---------- Provided data

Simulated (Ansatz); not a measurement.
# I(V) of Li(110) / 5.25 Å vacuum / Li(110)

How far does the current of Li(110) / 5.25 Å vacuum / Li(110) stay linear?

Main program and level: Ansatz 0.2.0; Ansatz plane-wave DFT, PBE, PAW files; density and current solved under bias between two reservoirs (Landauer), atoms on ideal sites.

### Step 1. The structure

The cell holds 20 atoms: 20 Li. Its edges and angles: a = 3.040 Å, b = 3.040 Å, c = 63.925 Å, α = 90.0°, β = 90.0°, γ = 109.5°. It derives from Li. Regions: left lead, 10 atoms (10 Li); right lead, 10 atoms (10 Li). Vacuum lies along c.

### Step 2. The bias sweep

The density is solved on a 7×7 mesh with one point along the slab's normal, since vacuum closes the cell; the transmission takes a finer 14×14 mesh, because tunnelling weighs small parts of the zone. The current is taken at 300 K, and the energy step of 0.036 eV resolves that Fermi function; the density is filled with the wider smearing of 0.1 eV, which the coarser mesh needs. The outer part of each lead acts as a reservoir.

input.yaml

--------------------

▸ **Exercise**: Copy the records above exactly, beginning at the line that contains "### Step 1. The structure" and stopping after the line that contains "The density is solved".

▸ **Written response**:
### Step 1. The structure

The cell holds 20 atoms: 20 Li. Its edges and angles: a = 3.040 Å, b = 3.040 Å, c = 63.925 Å, α = 90.0°, β = 90.0°, γ = 109.5°. It derives from Li. Regions: left lead, 10 atoms (10 Li); right lead, 10 atoms (10 Li). Vacuum lies along c.

### Step 2. The bias sweep

The density is solved on a 7×7 mesh with one point along the slab's normal, since vacuum closes the cell; the transmission takes a finer 14×14 mesh, because tunnelling weighs small parts of the zone. The current is taken at 300 K, and the energy step of 0.036 eV resolves that Fermi function; the density is filled with the wider smearing of 0.1 eV, which the coarser mesh needs. The outer part of each lead acts as a reservoir.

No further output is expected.